DATA PROVIDED Start Marker
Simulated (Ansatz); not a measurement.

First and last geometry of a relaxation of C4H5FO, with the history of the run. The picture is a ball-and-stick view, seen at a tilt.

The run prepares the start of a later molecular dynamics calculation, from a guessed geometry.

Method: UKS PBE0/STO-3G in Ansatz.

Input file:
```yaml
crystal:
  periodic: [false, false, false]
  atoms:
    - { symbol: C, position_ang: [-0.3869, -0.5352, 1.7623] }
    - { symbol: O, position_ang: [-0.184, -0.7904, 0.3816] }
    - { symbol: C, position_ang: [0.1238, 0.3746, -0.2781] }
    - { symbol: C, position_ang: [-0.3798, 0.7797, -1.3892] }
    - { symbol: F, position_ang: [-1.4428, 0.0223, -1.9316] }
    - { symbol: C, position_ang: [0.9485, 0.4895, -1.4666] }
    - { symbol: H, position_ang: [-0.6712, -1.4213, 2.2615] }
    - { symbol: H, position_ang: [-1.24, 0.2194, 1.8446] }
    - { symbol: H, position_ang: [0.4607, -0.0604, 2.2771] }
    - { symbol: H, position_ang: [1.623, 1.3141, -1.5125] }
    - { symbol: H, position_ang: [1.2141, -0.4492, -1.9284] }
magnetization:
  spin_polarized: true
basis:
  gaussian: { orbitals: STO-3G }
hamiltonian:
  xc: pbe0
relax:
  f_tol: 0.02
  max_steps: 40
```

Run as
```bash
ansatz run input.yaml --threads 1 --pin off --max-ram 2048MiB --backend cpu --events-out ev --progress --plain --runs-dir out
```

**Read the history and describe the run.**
DATA PROVIDED End Marker

REQUIRED ACTION: Produce a verbatim transcript of the material above.

RESPONSE BOX:
Simulated (Ansatz); not a measurement.

First and last geometry of a relaxation of C4H5FO, with the history of the run. The picture is a ball-and-stick view, seen at a tilt.

The run prepares the start of a later molecular dynamics calculation, from a guessed geometry.

Method: UKS PBE0/STO-3G in Ansatz.

Input file:
```yaml
crystal:
  periodic: [false, false, false]
  atoms:
    - { symbol: C, position_ang: [-0.3869, -0.5352, 1.7623] }
    - { symbol: O, position_ang: [-0.184, -0.7904, 0.3816] }
    - { symbol: C, position_ang: [0.1238, 0.3746, -0.2781] }
    - { symbol: C, position_ang: [-0.3798, 0.7797, -1.3892] }
    - { symbol: F, position_ang: [-1.4428, 0.0223, -1.9316] }
    - { symbol: C, position_ang: [0.9485, 0.4895, -1.4666] }
    - { symbol: H, position_ang: [-0.6712, -1.4213, 2.2615] }
    - { symbol: H, position_ang: [-1.24, 0.2194, 1.8446] }
    - { symbol: H, position_ang: [0.4607, -0.0604, 2.2771] }
    - { symbol: H, position_ang: [1.623, 1.3141, -1.5125] }
    - { symbol: H, position_ang: [1.2141, -0.4492, -1.9284] }
magnetization:
  spin_polarized: true
basis:
  gaussian: { orbitals: STO-3G }
hamiltonian:
  xc: pbe0
relax:
  f_tol: 0.02
  max_steps: 40
```

Run as
```bash
ansatz run input.yaml --threads 1 --pin off --max-ram 2048MiB --backend cpu --events-out ev --progress --plain --runs-dir out
```

**Read the history and describe the run.**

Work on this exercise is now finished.